------------------------------------

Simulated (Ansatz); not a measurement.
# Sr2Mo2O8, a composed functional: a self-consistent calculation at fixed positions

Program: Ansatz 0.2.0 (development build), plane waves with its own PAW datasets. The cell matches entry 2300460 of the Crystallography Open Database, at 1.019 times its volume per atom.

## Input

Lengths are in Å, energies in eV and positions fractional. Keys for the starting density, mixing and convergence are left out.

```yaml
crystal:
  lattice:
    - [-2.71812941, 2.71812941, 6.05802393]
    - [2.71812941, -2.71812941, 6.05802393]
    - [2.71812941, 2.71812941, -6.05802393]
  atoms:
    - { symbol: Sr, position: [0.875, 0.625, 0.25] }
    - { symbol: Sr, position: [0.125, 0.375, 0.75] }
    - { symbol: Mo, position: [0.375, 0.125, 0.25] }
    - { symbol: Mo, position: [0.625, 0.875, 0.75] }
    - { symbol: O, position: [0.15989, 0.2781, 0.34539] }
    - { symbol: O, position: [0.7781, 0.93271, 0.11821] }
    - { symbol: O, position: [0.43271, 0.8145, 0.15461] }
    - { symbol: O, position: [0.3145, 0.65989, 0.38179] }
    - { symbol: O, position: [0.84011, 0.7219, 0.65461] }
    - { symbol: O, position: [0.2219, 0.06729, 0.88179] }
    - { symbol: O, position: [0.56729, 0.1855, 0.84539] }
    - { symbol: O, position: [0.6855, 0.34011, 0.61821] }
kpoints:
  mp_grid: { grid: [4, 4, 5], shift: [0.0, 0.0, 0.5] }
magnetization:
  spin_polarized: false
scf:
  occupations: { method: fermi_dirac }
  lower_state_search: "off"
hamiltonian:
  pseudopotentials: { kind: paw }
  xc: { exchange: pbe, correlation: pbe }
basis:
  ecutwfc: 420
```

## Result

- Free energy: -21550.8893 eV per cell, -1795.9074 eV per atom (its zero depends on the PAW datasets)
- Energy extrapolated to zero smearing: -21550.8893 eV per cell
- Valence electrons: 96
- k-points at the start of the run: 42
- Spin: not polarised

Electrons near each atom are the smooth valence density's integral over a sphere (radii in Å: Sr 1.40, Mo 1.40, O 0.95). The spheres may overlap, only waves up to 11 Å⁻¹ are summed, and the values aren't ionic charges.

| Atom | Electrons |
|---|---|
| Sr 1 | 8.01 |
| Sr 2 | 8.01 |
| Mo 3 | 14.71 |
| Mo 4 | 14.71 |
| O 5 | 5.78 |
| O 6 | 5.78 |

------------------------------------

Task item: Extract the lines above, from the first one through the one containing "- Spin: not polarised", and return only those, unchanged.

Written response:
Simulated (Ansatz); not a measurement.
# Sr2Mo2O8, a composed functional: a self-consistent calculation at fixed positions

Program: Ansatz 0.2.0 (development build), plane waves with its own PAW datasets. The cell matches entry 2300460 of the Crystallography Open Database, at 1.019 times its volume per atom.

## Input

Lengths are in Å, energies in eV and positions fractional. Keys for the starting density, mixing and convergence are left out.

```yaml
crystal:
  lattice:
    - [-2.71812941, 2.71812941, 6.05802393]
    - [2.71812941, -2.71812941, 6.05802393]
    - [2.71812941, 2.71812941, -6.05802393]
  atoms:
    - { symbol: Sr, position: [0.875, 0.625, 0.25] }
    - { symbol: Sr, position: [0.125, 0.375, 0.75] }
    - { symbol: Mo, position: [0.375, 0.125, 0.25] }
    - { symbol: Mo, position: [0.625, 0.875, 0.75] }
    - { symbol: O, position: [0.15989, 0.2781, 0.34539] }
    - { symbol: O, position: [0.7781, 0.93271, 0.11821] }
    - { symbol: O, position: [0.43271, 0.8145, 0.15461] }
    - { symbol: O, position: [0.3145, 0.65989, 0.38179] }
    - { symbol: O, position: [0.84011, 0.7219, 0.65461] }
    - { symbol: O, position: [0.2219, 0.06729, 0.88179] }
    - { symbol: O, position: [0.56729, 0.1855, 0.84539] }
    - { symbol: O, position: [0.6855, 0.34011, 0.61821] }
kpoints:
  mp_grid: { grid: [4, 4, 5], shift: [0.0, 0.0, 0.5] }
magnetization:
  spin_polarized: false
scf:
  occupations: { method: fermi_dirac }
  lower_state_search: "off"
hamiltonian:
  pseudopotentials: { kind: paw }
  xc: { exchange: pbe, correlation: pbe }
basis:
  ecutwfc: 420
```

## Result

- Free energy: -21550.8893 eV per cell, -1795.9074 eV per atom (its zero depends on the PAW datasets)
- Energy extrapolated to zero smearing: -21550.8893 eV per cell
- Valence electrons: 96
- k-points at the start of the run: 42
- Spin: not polarised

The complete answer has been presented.